══════

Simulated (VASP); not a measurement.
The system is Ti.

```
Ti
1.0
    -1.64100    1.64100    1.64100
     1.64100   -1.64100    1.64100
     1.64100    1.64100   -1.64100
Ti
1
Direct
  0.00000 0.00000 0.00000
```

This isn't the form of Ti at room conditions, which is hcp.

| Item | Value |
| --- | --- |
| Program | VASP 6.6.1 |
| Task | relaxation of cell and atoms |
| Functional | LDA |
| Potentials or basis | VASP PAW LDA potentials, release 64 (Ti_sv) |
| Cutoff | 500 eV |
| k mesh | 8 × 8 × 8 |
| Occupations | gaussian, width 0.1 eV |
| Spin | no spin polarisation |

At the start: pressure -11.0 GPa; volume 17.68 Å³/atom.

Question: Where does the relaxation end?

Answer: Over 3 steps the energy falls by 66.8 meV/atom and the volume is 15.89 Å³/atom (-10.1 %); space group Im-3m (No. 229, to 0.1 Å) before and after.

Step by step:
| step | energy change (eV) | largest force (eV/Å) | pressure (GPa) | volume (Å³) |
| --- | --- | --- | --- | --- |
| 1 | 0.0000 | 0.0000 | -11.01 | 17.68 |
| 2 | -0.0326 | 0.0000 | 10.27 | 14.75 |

══════

*Work task*
Copy the material above verbatim.

*Exercise response*
Simulated (VASP); not a measurement.
The system is Ti.

```
Ti
1.0
    -1.64100    1.64100    1.64100
     1.64100   -1.64100    1.64100
     1.64100    1.64100   -1.64100
Ti
1
Direct
  0.00000 0.00000 0.00000
```

This isn't the form of Ti at room conditions, which is hcp.

| Item | Value |
| --- | --- |
| Program | VASP 6.6.1 |
| Task | relaxation of cell and atoms |
| Functional | LDA |
| Potentials or basis | VASP PAW LDA potentials, release 64 (Ti_sv) |
| Cutoff | 500 eV |
| k mesh | 8 × 8 × 8 |
| Occupations | gaussian, width 0.1 eV |
| Spin | no spin polarisation |

At the start: pressure -11.0 GPa; volume 17.68 Å³/atom.

Question: Where does the relaxation end?

Answer: Over 3 steps the energy falls by 66.8 meV/atom and the volume is 15.89 Å³/atom (-10.1 %); space group Im-3m (No. 229, to 0.1 Å) before and after.

Step by step:
| step | energy change (eV) | largest force (eV/Å) | pressure (GPa) | volume (Å³) |
| --- | --- | --- | --- | --- |
| 1 | 0.0000 | 0.0000 | -11.01 | 17.68 |
| 2 | -0.0326 | 0.0000 | 10.27 | 14.75 |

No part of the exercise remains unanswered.